§ **Excerpted records**
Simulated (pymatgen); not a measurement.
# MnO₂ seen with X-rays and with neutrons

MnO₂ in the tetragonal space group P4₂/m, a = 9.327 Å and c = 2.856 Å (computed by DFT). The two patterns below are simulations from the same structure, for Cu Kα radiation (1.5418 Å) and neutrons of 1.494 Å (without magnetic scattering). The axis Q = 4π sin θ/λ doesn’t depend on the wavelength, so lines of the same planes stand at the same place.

§ **Work item**
Transcribe all entries word for word.

§ **Answer space**
Simulated (pymatgen); not a measurement.
# MnO₂ seen with X-rays and with neutrons

MnO₂ in the tetragonal space group P4₂/m, a = 9.327 Å and c = 2.856 Å (computed by DFT). The two patterns below are simulations from the same structure, for Cu Kα radiation (1.5418 Å) and neutrons of 1.494 Å (without magnetic scattering). The axis Q = 4π sin θ/λ doesn’t depend on the wavelength, so lines of the same planes stand at the same place.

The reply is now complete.